**** INFORMATION SHOWN ****

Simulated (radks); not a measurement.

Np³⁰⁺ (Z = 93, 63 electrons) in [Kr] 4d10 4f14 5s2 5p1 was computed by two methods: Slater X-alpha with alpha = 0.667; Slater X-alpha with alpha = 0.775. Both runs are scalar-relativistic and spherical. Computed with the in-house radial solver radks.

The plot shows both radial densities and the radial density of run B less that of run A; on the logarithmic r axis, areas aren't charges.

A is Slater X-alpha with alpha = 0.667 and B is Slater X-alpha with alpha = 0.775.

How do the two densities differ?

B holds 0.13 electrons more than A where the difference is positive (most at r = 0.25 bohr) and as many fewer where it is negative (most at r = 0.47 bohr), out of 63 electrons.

****

» **EXERCISE**: Say each line again exactly as it appears above.

» **PROBLEM SOLUTION**:
Simulated (radks); not a measurement.

Np³⁰⁺ (Z = 93, 63 electrons) in [Kr] 4d10 4f14 5s2 5p1 was computed by two methods: Slater X-alpha with alpha = 0.667; Slater X-alpha with alpha = 0.775. Both runs are scalar-relativistic and spherical. Computed with the in-house radial solver radks.

The plot shows both radial densities and the radial density of run B less that of run A; on the logarithmic r axis, areas aren't charges.

A is Slater X-alpha with alpha = 0.667 and B is Slater X-alpha with alpha = 0.775.

How do the two densities differ?

B holds 0.13 electrons more than A where the difference is positive (most at r = 0.25 bohr) and as many fewer where it is negative (most at r = 0.47 bohr), out of 63 electrons.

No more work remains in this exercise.